─── Dataset records ───
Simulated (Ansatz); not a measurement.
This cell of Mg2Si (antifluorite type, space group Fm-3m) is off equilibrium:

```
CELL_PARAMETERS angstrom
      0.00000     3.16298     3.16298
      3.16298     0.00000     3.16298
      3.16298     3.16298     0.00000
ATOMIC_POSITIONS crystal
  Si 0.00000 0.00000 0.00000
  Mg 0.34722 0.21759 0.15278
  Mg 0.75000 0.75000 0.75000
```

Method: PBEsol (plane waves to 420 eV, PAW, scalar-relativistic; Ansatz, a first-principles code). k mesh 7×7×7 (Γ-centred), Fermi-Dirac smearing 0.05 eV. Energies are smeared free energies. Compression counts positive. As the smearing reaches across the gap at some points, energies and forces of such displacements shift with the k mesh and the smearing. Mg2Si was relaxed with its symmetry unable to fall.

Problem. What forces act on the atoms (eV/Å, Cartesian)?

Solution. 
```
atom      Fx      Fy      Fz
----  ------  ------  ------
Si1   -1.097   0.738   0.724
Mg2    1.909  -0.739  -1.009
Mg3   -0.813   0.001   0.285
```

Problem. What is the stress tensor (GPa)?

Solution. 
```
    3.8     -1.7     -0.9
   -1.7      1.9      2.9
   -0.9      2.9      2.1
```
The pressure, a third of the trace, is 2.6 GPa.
───

■ Work task ■
Nothing should be dropped. Retype each line above as it is.

■ Exercise result ■
Simulated (Ansatz); not a measurement.
This cell of Mg2Si (antifluorite type, space group Fm-3m) is off equilibrium:

```
CELL_PARAMETERS angstrom
      0.00000     3.16298     3.16298
      3.16298     0.00000     3.16298
      3.16298     3.16298     0.00000
ATOMIC_POSITIONS crystal
  Si 0.00000 0.00000 0.00000
  Mg 0.34722 0.21759 0.15278
  Mg 0.75000 0.75000 0.75000
```

Method: PBEsol (plane waves to 420 eV, PAW, scalar-relativistic; Ansatz, a first-principles code). k mesh 7×7×7 (Γ-centred), Fermi-Dirac smearing 0.05 eV. Energies are smeared free energies. Compression counts positive. As the smearing reaches across the gap at some points, energies and forces of such displacements shift with the k mesh and the smearing. Mg2Si was relaxed with its symmetry unable to fall.

Problem. What forces act on the atoms (eV/Å, Cartesian)?

Solution. 
```
atom      Fx      Fy      Fz
----  ------  ------  ------
Si1   -1.097   0.738   0.724
Mg2    1.909  -0.739  -1.009
Mg3   -0.813   0.001   0.285
```

Problem. What is the stress tensor (GPa)?

Solution. 
```
    3.8     -1.7     -0.9
   -1.7      1.9      2.9
   -0.9      2.9      2.1
```
The pressure, a third of the trace, is 2.6 GPa.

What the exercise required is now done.